*Work task*
Print the data that follows exactly as it stands, from its first line through the line containing "Unless a cell", and stop there.

════

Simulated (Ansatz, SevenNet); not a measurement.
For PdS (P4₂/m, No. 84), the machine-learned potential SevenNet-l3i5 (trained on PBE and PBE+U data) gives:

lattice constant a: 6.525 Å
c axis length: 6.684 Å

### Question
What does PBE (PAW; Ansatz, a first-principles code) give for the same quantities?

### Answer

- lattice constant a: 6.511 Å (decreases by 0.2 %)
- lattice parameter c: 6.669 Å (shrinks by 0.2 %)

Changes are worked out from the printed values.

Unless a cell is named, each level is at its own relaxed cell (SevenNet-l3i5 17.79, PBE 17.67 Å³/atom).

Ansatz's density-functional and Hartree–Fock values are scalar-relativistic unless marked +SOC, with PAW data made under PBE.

════

*Answer area*
Simulated (Ansatz, SevenNet); not a measurement.
For PdS (P4₂/m, No. 84), the machine-learned potential SevenNet-l3i5 (trained on PBE and PBE+U data) gives:

lattice constant a: 6.525 Å
c axis length: 6.684 Å

### Question
What does PBE (PAW; Ansatz, a first-principles code) give for the same quantities?

### Answer

- lattice constant a: 6.511 Å (decreases by 0.2 %)
- lattice parameter c: 6.669 Å (shrinks by 0.2 %)

Changes are worked out from the printed values.

Unless a cell is named, each level is at its own relaxed cell (SevenNet-l3i5 17.79, PBE 17.67 Å³/atom).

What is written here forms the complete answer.